****
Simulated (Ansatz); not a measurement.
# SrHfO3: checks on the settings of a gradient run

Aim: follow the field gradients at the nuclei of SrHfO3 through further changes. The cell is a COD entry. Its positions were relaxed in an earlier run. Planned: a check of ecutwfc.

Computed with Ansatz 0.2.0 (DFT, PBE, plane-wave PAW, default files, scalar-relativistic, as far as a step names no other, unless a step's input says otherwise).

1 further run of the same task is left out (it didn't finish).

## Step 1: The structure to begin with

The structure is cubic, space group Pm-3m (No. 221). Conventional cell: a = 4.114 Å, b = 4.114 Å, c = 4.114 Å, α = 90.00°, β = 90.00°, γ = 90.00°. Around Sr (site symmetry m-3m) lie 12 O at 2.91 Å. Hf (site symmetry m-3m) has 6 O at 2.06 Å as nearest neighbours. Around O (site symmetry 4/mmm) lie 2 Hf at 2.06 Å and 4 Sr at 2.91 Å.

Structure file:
****

**REQUIRED ACTION**
Print only what lies in the material above starting at the line with "1 further run" and ending at the line with "The structure is", every line exactly as given.

**WRITTEN RESPONSE**
1 further run of the same task is left out (it didn't finish).

## Step 1: The structure to begin with

The structure is cubic, space group Pm-3m (No. 221). Conventional cell: a = 4.114 Å, b = 4.114 Å, c = 4.114 Å, α = 90.00°, β = 90.00°, γ = 90.00°. Around Sr (site symmetry m-3m) lie 12 O at 2.91 Å. Hf (site symmetry m-3m) has 6 O at 2.06 Å as nearest neighbours. Around O (site symmetry 4/mmm) lie 2 Hf at 2.06 Å and 4 Sr at 2.91 Å.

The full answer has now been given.